▶ **Excerpted records**:
────────

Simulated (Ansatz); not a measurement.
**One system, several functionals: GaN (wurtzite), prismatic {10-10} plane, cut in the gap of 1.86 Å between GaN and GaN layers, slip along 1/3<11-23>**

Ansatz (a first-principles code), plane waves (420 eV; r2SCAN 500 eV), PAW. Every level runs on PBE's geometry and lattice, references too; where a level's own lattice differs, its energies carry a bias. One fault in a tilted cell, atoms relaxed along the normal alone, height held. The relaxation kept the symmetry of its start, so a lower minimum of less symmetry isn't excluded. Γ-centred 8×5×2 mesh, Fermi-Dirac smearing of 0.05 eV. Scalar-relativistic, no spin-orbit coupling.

────────

▶ **Required action**: Begin at the first line of the material above. Transcribe each line exactly, ending with the line that contains "slip along 1/3<11-23>**".

▶ **Exercise result**:
Simulated (Ansatz); not a measurement.
**One system, several functionals: GaN (wurtzite), prismatic {10-10} plane, cut in the gap of 1.86 Å between GaN and GaN layers, slip along 1/3<11-23>**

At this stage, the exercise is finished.